Action item
Can you restate the lines of the entries below, word for word, from the first one through the line that includes "0.207 | 0.308 |"?

Provided records Block Start
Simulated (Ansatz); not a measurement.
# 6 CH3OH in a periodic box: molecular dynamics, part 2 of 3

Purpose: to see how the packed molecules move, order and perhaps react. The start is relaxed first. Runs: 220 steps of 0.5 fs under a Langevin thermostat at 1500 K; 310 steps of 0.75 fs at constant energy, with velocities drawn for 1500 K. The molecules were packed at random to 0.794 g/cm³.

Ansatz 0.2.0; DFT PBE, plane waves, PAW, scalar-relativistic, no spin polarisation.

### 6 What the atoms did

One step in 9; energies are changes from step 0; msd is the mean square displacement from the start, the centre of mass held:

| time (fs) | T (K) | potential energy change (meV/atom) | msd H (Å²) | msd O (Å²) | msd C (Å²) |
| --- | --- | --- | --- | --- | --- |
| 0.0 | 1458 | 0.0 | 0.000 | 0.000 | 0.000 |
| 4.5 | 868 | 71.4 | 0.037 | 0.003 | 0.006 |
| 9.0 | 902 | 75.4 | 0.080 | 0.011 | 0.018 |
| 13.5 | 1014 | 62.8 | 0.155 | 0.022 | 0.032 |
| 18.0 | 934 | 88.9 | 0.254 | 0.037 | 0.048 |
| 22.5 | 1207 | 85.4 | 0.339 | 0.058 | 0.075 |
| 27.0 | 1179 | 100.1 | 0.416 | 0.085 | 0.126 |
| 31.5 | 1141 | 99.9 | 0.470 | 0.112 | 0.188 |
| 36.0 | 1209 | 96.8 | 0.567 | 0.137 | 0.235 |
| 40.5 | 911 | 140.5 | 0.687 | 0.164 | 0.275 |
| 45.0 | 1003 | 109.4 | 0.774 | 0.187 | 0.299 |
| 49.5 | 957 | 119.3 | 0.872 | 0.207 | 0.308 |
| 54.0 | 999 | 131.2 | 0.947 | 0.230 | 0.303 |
Provided records Block End

Worked solution
Simulated (Ansatz); not a measurement.
# 6 CH3OH in a periodic box: molecular dynamics, part 2 of 3

Purpose: to see how the packed molecules move, order and perhaps react. The start is relaxed first. Runs: 220 steps of 0.5 fs under a Langevin thermostat at 1500 K; 310 steps of 0.75 fs at constant energy, with velocities drawn for 1500 K. The molecules were packed at random to 0.794 g/cm³.

Ansatz 0.2.0; DFT PBE, plane waves, PAW, scalar-relativistic, no spin polarisation.

### 6 What the atoms did

One step in 9; energies are changes from step 0; msd is the mean square displacement from the start, the centre of mass held:

| time (fs) | T (K) | potential energy change (meV/atom) | msd H (Å²) | msd O (Å²) | msd C (Å²) |
| --- | --- | --- | --- | --- | --- |
| 0.0 | 1458 | 0.0 | 0.000 | 0.000 | 0.000 |
| 4.5 | 868 | 71.4 | 0.037 | 0.003 | 0.006 |
| 9.0 | 902 | 75.4 | 0.080 | 0.011 | 0.018 |
| 13.5 | 1014 | 62.8 | 0.155 | 0.022 | 0.032 |
| 18.0 | 934 | 88.9 | 0.254 | 0.037 | 0.048 |
| 22.5 | 1207 | 85.4 | 0.339 | 0.058 | 0.075 |
| 27.0 | 1179 | 100.1 | 0.416 | 0.085 | 0.126 |
| 31.5 | 1141 | 99.9 | 0.470 | 0.112 | 0.188 |
| 36.0 | 1209 | 96.8 | 0.567 | 0.137 | 0.235 |
| 40.5 | 911 | 140.5 | 0.687 | 0.164 | 0.275 |
| 45.0 | 1003 | 109.4 | 0.774 | 0.187 | 0.299 |
| 49.5 | 957 | 119.3 | 0.872 | 0.207 | 0.308 |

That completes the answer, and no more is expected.